(WORK ITEM) Could you print each line of the material below exactly?

*** Opening ENTRIES SHOWN ***
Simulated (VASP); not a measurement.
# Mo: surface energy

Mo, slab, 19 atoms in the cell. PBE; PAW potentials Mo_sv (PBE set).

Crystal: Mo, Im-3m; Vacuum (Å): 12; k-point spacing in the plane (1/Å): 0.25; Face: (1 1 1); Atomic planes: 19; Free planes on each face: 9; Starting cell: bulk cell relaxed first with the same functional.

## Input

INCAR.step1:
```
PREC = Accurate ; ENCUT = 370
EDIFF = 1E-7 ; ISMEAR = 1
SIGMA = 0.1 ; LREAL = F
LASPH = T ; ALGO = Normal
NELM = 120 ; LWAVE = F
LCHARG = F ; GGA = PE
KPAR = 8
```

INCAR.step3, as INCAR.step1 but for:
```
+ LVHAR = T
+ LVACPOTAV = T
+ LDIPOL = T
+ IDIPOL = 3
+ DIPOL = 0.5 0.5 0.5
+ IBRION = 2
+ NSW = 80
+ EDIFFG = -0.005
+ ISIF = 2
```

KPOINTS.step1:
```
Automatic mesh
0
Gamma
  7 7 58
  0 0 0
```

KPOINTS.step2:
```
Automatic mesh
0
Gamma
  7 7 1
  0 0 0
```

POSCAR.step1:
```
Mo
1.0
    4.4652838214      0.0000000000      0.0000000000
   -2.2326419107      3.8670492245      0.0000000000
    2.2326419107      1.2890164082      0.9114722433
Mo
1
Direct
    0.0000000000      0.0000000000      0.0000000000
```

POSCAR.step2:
*** Closing ENTRIES SHOWN ***

(EXERCISE RESPONSE)
Simulated (VASP); not a measurement.
# Mo: surface energy

Mo, slab, 19 atoms in the cell. PBE; PAW potentials Mo_sv (PBE set).

Crystal: Mo, Im-3m; Vacuum (Å): 12; k-point spacing in the plane (1/Å): 0.25; Face: (1 1 1); Atomic planes: 19; Free planes on each face: 9; Starting cell: bulk cell relaxed first with the same functional.

## Input

INCAR.step1:
```
PREC = Accurate ; ENCUT = 370
EDIFF = 1E-7 ; ISMEAR = 1
SIGMA = 0.1 ; LREAL = F
LASPH = T ; ALGO = Normal
NELM = 120 ; LWAVE = F
LCHARG = F ; GGA = PE
KPAR = 8
```

INCAR.step3, as INCAR.step1 but for:
```
+ LVHAR = T
+ LVACPOTAV = T
+ LDIPOL = T
+ IDIPOL = 3
+ DIPOL = 0.5 0.5 0.5
+ IBRION = 2
+ NSW = 80
+ EDIFFG = -0.005
+ ISIF = 2
```

KPOINTS.step1:
```
Automatic mesh
0
Gamma
  7 7 58
  0 0 0
```

KPOINTS.step2:
```
Automatic mesh
0
Gamma
  7 7 1
  0 0 0
```

POSCAR.step1:
```
Mo
1.0
    4.4652838214      0.0000000000      0.0000000000
   -2.2326419107      3.8670492245      0.0000000000
    2.2326419107      1.2890164082      0.9114722433
Mo
1
Direct
    0.0000000000      0.0000000000      0.0000000000
```

POSCAR.step2:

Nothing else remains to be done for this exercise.